▸ Work order: Lines from the beginning of the entries up to and including the one with "ε_zz = −0.47 % (+0.5 meV/atom)" must be duplicated word for word; leave out all others.

####################

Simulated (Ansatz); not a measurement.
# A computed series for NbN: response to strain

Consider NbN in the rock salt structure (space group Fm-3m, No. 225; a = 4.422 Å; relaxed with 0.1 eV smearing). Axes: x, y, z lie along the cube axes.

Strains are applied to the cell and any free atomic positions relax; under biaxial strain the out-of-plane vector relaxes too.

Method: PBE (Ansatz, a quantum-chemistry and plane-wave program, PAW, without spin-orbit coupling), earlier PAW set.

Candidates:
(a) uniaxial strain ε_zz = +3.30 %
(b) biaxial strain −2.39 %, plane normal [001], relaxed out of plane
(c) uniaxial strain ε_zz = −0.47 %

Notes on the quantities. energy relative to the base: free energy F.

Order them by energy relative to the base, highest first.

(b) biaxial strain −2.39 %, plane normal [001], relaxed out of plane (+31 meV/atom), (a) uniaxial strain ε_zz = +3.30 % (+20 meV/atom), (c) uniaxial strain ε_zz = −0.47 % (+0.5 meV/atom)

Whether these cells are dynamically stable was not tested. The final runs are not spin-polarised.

####################

▸ Reply:
Simulated (Ansatz); not a measurement.
# A computed series for NbN: response to strain

Consider NbN in the rock salt structure (space group Fm-3m, No. 225; a = 4.422 Å; relaxed with 0.1 eV smearing). Axes: x, y, z lie along the cube axes.

Strains are applied to the cell and any free atomic positions relax; under biaxial strain the out-of-plane vector relaxes too.

Method: PBE (Ansatz, a quantum-chemistry and plane-wave program, PAW, without spin-orbit coupling), earlier PAW set.

Candidates:
(a) uniaxial strain ε_zz = +3.30 %
(b) biaxial strain −2.39 %, plane normal [001], relaxed out of plane
(c) uniaxial strain ε_zz = −0.47 %

Notes on the quantities. energy relative to the base: free energy F.

Order them by energy relative to the base, highest first.

(b) biaxial strain −2.39 %, plane normal [001], relaxed out of plane (+31 meV/atom), (a) uniaxial strain ε_zz = +3.30 % (+20 meV/atom), (c) uniaxial strain ε_zz = −0.47 % (+0.5 meV/atom)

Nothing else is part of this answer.